## Work request
Take the lines below from the first through the one that contains "The run was" and copy them exactly.

## Data extract
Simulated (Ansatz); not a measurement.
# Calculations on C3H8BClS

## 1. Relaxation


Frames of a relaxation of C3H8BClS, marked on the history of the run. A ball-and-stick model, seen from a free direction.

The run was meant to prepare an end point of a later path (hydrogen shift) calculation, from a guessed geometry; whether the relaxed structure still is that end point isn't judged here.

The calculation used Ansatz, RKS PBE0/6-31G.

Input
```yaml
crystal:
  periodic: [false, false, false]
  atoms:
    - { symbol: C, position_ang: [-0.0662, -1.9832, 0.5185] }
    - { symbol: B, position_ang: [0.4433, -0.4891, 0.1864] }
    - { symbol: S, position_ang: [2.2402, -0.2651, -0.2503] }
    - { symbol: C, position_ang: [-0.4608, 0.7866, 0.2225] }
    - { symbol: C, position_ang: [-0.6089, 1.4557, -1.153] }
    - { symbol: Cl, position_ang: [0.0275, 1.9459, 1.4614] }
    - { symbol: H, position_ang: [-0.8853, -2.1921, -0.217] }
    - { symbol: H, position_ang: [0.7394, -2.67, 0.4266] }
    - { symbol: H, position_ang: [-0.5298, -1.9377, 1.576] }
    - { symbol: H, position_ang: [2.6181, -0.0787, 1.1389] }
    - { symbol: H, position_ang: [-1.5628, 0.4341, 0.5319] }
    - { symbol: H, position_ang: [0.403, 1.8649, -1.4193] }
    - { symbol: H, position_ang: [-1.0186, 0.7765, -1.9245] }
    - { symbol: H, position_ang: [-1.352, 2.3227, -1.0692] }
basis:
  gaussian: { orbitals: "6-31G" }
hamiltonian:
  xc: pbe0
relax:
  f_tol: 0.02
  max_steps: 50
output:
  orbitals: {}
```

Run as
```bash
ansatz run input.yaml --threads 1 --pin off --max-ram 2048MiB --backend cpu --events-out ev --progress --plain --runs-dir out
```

## Exercise solution
Simulated (Ansatz); not a measurement.
# Calculations on C3H8BClS

## 1. Relaxation


Frames of a relaxation of C3H8BClS, marked on the history of the run. A ball-and-stick model, seen from a free direction.

The run was meant to prepare an end point of a later path (hydrogen shift) calculation, from a guessed geometry; whether the relaxed structure still is that end point isn't judged here.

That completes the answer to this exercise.